Please write the data out once more, exactly as it is given.

INFORMATION SHOWN Start Marker

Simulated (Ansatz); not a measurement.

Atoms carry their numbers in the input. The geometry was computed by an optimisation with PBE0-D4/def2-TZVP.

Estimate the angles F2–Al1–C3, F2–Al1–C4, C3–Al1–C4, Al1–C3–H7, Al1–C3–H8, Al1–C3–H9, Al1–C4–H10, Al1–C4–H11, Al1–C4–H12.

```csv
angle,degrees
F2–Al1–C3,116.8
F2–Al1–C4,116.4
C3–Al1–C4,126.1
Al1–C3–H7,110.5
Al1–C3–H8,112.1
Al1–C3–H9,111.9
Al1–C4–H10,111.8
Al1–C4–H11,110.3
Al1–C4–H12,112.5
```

INFORMATION SHOWN End Marker

■ TASK ANSWER:
Simulated (Ansatz); not a measurement.

Atoms carry their numbers in the input. The geometry was computed by an optimisation with PBE0-D4/def2-TZVP.

Estimate the angles F2–Al1–C3, F2–Al1–C4, C3–Al1–C4, Al1–C3–H7, Al1–C3–H8, Al1–C3–H9, Al1–C4–H10, Al1–C4–H11, Al1–C4–H12.

```csv
angle,degrees
F2–Al1–C3,116.8
F2–Al1–C4,116.4
C3–Al1–C4,126.1
Al1–C3–H7,110.5
Al1–C3–H8,112.1
Al1–C3–H9,111.9
Al1–C4–H10,111.8
Al1–C4–H11,110.3
Al1–C4–H12,112.5
```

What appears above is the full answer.